= Action item =
Could you restate word for word every line of the records below, from the first one to the one holding "System: 2H-WS2 3"?

= Study material =
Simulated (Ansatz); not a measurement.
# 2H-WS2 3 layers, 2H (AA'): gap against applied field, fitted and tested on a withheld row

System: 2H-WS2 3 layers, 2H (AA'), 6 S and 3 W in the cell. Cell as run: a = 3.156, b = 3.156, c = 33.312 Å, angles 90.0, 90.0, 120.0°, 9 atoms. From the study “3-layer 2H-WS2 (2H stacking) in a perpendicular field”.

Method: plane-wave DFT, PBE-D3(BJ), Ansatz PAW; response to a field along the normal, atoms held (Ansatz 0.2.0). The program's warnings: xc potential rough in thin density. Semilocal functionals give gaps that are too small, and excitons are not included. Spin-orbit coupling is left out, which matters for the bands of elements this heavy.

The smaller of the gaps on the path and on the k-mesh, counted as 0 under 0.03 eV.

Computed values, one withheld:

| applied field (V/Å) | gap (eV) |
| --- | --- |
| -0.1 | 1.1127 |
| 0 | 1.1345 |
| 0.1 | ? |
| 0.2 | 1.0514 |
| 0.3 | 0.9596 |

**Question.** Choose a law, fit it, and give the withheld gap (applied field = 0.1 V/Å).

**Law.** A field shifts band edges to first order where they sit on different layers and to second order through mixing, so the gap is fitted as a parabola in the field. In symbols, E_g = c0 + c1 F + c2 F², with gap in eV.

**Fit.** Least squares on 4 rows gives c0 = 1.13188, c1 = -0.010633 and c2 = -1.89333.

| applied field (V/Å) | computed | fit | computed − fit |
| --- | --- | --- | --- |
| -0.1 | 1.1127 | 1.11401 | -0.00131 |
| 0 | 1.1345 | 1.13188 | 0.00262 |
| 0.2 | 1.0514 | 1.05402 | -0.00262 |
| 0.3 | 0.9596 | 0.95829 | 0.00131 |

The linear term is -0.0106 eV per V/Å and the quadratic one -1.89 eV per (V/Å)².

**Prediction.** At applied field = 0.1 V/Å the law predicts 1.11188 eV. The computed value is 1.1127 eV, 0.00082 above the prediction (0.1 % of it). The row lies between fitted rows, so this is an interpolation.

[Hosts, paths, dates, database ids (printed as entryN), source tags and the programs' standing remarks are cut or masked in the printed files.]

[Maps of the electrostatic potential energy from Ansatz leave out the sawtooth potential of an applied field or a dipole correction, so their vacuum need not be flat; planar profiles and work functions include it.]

= Exercise solution =
Simulated (Ansatz); not a measurement.
# 2H-WS2 3 layers, 2H (AA'): gap against applied field, fitted and tested on a withheld row

System: 2H-WS2 3 layers, 2H (AA'), 6 S and 3 W in the cell. Cell as run: a = 3.156, b = 3.156, c = 33.312 Å, angles 90.0, 90.0, 120.0°, 9 atoms. From the study “3-layer 2H-WS2 (2H stacking) in a perpendicular field”.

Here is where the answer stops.